### Given data
***
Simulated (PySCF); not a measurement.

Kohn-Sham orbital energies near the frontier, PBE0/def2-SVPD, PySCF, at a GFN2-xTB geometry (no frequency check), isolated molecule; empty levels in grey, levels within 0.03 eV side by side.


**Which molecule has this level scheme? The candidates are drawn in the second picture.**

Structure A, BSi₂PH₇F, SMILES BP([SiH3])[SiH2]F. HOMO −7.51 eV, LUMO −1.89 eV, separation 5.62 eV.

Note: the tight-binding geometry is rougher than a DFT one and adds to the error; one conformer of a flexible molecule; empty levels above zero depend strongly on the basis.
***

### Action item
In the data above, which lines lie between the line with "Kohn-Sham orbital energies" and the line with "Structure A, BSi₂PH₇F, SMILES", inclusive? Print those lines exactly and nothing else.

### Answer box
Kohn-Sham orbital energies near the frontier, PBE0/def2-SVPD, PySCF, at a GFN2-xTB geometry (no frequency check), isolated molecule; empty levels in grey, levels within 0.03 eV side by side.


**Which molecule has this level scheme? The candidates are drawn in the second picture.**

Structure A, BSi₂PH₇F, SMILES BP([SiH3])[SiH2]F. HOMO −7.51 eV, LUMO −1.89 eV, separation 5.62 eV.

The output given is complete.